■ Work task ■
The answer consists solely of the listing's lines from the first through the line containing "DFT+U has many", each reproduced exactly.

Data extract section start

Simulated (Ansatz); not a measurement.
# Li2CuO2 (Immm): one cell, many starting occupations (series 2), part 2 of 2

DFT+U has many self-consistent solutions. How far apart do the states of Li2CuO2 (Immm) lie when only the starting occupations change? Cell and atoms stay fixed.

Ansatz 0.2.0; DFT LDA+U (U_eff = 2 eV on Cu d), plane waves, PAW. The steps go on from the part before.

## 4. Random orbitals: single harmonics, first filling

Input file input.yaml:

Data extract section end

■ Your solution ■
Simulated (Ansatz); not a measurement.
# Li2CuO2 (Immm): one cell, many starting occupations (series 2), part 2 of 2

DFT+U has many self-consistent solutions. How far apart do the states of Li2CuO2 (Immm) lie when only the starting occupations change? Cell and atoms stay fixed.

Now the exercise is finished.